Your job is to write out each record precisely as it stands.

>>>

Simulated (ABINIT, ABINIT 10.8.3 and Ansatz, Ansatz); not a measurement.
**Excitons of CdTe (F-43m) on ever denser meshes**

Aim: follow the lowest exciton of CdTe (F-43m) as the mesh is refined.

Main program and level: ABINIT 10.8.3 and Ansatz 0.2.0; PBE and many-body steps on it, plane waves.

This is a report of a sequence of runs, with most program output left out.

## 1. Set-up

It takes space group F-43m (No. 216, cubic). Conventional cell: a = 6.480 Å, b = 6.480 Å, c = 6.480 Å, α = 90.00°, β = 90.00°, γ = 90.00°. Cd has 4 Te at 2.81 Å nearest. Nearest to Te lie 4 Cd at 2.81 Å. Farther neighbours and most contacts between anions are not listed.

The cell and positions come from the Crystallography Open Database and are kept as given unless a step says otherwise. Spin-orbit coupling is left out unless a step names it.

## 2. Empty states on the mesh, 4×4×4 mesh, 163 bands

<<<

• WORKED SOLUTION:
Simulated (ABINIT, ABINIT 10.8.3 and Ansatz, Ansatz); not a measurement.
**Excitons of CdTe (F-43m) on ever denser meshes**

Aim: follow the lowest exciton of CdTe (F-43m) as the mesh is refined.

Main program and level: ABINIT 10.8.3 and Ansatz 0.2.0; PBE and many-body steps on it, plane waves.

This is a report of a sequence of runs, with most program output left out.

## 1. Set-up

It takes space group F-43m (No. 216, cubic). Conventional cell: a = 6.480 Å, b = 6.480 Å, c = 6.480 Å, α = 90.00°, β = 90.00°, γ = 90.00°. Cd has 4 Te at 2.81 Å nearest. Nearest to Te lie 4 Cd at 2.81 Å. Farther neighbours and most contacts between anions are not listed.

The cell and positions come from the Crystallography Open Database and are kept as given unless a step says otherwise. Spin-orbit coupling is left out unless a step names it.

## 2. Empty states on the mesh, 4×4×4 mesh, 163 bands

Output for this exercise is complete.